* [Task item] Starting from the first line below, copy the whole listing exactly.

* [Dataset content]
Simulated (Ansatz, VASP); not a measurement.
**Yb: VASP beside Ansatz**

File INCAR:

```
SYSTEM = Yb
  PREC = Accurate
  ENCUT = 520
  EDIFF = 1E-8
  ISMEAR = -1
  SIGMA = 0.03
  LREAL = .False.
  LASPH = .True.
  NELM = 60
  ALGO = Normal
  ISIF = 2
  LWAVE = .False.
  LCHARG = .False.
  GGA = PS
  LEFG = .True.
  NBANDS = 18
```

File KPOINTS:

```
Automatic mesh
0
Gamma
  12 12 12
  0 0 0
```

* [Problem solution]
Simulated (Ansatz, VASP); not a measurement.
**Yb: VASP beside Ansatz**

File INCAR:

```
SYSTEM = Yb
  PREC = Accurate
  ENCUT = 520
  EDIFF = 1E-8
  ISMEAR = -1
  SIGMA = 0.03
  LREAL = .False.
  LASPH = .True.
  NELM = 60
  ALGO = Normal
  ISIF = 2
  LWAVE = .False.
  LCHARG = .False.
  GGA = PS
  LEFG = .True.
  NBANDS = 18
```

File KPOINTS:

```
Automatic mesh
0
Gamma
  12 12 12
  0 0 0
```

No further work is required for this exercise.